§ **Data extracts**:
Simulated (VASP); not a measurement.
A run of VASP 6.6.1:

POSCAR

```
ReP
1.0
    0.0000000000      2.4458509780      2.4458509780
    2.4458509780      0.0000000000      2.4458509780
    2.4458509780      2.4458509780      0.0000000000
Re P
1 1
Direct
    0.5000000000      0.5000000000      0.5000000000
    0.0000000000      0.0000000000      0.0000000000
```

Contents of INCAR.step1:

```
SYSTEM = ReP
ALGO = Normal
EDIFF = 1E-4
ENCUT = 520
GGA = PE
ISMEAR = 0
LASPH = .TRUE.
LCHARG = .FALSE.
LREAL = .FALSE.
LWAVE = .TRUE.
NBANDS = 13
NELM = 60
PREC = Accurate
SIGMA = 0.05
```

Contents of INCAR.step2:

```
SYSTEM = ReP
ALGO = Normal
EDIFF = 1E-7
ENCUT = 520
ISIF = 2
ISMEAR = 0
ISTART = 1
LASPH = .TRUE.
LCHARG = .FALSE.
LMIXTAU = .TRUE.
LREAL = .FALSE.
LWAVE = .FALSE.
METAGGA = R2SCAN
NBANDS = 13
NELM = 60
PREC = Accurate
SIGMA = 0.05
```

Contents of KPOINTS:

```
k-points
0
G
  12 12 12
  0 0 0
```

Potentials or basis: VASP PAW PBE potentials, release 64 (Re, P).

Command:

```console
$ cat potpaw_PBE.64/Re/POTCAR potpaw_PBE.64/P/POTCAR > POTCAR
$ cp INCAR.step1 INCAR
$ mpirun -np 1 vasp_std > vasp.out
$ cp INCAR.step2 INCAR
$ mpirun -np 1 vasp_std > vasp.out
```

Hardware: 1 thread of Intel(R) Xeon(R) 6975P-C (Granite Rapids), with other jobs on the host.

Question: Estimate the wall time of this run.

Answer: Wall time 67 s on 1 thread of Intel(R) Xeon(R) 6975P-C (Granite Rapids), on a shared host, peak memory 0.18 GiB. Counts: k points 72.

§ **Required action**: Repeat the entries above exactly, beginning at their first line and ending with the line that contains "Question: Estimate the wall time of this run.", with nothing added.

§ **Written solution**:
Simulated (VASP); not a measurement.
A run of VASP 6.6.1:

POSCAR

```
ReP
1.0
    0.0000000000      2.4458509780      2.4458509780
    2.4458509780      0.0000000000      2.4458509780
    2.4458509780      2.4458509780      0.0000000000
Re P
1 1
Direct
    0.5000000000      0.5000000000      0.5000000000
    0.0000000000      0.0000000000      0.0000000000
```

Contents of INCAR.step1:

```
SYSTEM = ReP
ALGO = Normal
EDIFF = 1E-4
ENCUT = 520
GGA = PE
ISMEAR = 0
LASPH = .TRUE.
LCHARG = .FALSE.
LREAL = .FALSE.
LWAVE = .TRUE.
NBANDS = 13
NELM = 60
PREC = Accurate
SIGMA = 0.05
```

Contents of INCAR.step2:

```
SYSTEM = ReP
ALGO = Normal
EDIFF = 1E-7
ENCUT = 520
ISIF = 2
ISMEAR = 0
ISTART = 1
LASPH = .TRUE.
LCHARG = .FALSE.
LMIXTAU = .TRUE.
LREAL = .FALSE.
LWAVE = .FALSE.
METAGGA = R2SCAN
NBANDS = 13
NELM = 60
PREC = Accurate
SIGMA = 0.05
```

Contents of KPOINTS:

```
k-points
0
G
  12 12 12
  0 0 0
```

Potentials or basis: VASP PAW PBE potentials, release 64 (Re, P).

Command:

```console
$ cat potpaw_PBE.64/Re/POTCAR potpaw_PBE.64/P/POTCAR > POTCAR
$ cp INCAR.step1 INCAR
$ mpirun -np 1 vasp_std > vasp.out
$ cp INCAR.step2 INCAR
$ mpirun -np 1 vasp_std > vasp.out
```

Hardware: 1 thread of Intel(R) Xeon(R) 6975P-C (Granite Rapids), with other jobs on the host.

Question: Estimate the wall time of this run.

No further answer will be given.